• **MATERIAL SHOWN**:
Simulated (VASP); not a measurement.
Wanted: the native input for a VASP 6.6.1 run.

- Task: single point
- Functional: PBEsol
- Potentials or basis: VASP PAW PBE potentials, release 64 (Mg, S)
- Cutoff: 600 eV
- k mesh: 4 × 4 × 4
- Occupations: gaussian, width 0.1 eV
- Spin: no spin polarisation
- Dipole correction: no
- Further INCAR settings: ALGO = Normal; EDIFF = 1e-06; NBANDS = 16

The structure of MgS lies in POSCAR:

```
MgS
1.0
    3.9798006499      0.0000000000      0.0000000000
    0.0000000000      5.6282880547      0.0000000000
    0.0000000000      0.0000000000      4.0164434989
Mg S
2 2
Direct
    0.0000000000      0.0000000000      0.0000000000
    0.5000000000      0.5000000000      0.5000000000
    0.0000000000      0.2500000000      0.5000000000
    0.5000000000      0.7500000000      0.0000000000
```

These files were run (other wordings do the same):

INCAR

• **ASSIGNED TASK**: Print exactly the lines from the beginning of the entries through the line with "- Occupations: gaussian, width 0.1 eV". Output nothing more.

• **WORKED SOLUTION**:
Simulated (VASP); not a measurement.
Wanted: the native input for a VASP 6.6.1 run.

- Task: single point
- Functional: PBEsol
- Potentials or basis: VASP PAW PBE potentials, release 64 (Mg, S)
- Cutoff: 600 eV
- k mesh: 4 × 4 × 4
- Occupations: gaussian, width 0.1 eV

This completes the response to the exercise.